[EXTRACTED ENTRIES — start]
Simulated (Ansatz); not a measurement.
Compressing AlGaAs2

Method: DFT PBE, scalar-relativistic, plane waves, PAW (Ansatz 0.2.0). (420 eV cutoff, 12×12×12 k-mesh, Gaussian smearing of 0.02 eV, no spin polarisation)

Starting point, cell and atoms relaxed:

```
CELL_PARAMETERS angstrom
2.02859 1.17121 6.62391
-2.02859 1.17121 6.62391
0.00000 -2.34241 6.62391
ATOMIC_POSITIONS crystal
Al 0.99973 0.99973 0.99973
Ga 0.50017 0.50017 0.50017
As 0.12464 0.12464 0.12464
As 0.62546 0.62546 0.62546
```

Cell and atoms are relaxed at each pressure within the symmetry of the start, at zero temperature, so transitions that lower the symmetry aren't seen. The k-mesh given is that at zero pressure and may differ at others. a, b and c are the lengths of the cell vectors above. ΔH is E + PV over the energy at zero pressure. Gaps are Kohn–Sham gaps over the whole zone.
[EXTRACTED ENTRIES — finish]

▶ [WORK ITEM]: Start with the first line of the data and print every line exactly. The line containing "Method: DFT PBE, scalar-relativistic, plane" is the last one to include.

▶ [YOUR SOLUTION]:
Simulated (Ansatz); not a measurement.
Compressing AlGaAs2

Method: DFT PBE, scalar-relativistic, plane waves, PAW (Ansatz 0.2.0). (420 eV cutoff, 12×12×12 k-mesh, Gaussian smearing of 0.02 eV, no spin polarisation)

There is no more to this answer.